ACTIVITY
Will you give every entry again exactly as it stands?

========

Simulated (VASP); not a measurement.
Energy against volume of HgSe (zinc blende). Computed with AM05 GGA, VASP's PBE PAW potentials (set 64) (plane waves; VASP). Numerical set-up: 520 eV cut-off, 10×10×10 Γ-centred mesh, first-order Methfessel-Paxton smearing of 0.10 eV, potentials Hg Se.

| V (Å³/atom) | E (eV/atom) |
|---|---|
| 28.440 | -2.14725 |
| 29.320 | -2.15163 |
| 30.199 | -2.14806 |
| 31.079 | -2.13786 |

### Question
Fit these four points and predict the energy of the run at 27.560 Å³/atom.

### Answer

========

RESPONSE
Simulated (VASP); not a measurement.
Energy against volume of HgSe (zinc blende). Computed with AM05 GGA, VASP's PBE PAW potentials (set 64) (plane waves; VASP). Numerical set-up: 520 eV cut-off, 10×10×10 Γ-centred mesh, first-order Methfessel-Paxton smearing of 0.10 eV, potentials Hg Se.

| V (Å³/atom) | E (eV/atom) |
|---|---|
| 28.440 | -2.14725 |
| 29.320 | -2.15163 |
| 30.199 | -2.14806 |
| 31.079 | -2.13786 |

### Question
Fit these four points and predict the energy of the run at 27.560 Å³/atom.

### Answer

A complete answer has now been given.